» Work task
Line by line, retype the material below exactly, from its first line up to and including the one holding "Precipitation was switched off in this run.".

•••••

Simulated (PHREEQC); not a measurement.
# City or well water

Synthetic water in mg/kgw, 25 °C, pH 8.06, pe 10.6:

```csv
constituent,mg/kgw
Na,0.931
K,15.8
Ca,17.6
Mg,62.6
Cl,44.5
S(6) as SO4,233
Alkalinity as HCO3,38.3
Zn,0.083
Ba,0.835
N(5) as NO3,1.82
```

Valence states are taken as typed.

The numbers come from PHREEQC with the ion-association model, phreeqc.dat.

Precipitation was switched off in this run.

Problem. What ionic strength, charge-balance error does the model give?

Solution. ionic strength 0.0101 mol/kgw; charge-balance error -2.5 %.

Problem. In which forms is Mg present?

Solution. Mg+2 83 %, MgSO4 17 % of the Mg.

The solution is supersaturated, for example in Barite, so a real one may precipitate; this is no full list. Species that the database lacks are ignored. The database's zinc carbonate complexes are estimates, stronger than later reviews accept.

•••••

» Exercise response
Simulated (PHREEQC); not a measurement.
# City or well water

Synthetic water in mg/kgw, 25 °C, pH 8.06, pe 10.6:

```csv
constituent,mg/kgw
Na,0.931
K,15.8
Ca,17.6
Mg,62.6
Cl,44.5
S(6) as SO4,233
Alkalinity as HCO3,38.3
Zn,0.083
Ba,0.835
N(5) as NO3,1.82
```

Valence states are taken as typed.

The numbers come from PHREEQC with the ion-association model, phreeqc.dat.

Precipitation was switched off in this run.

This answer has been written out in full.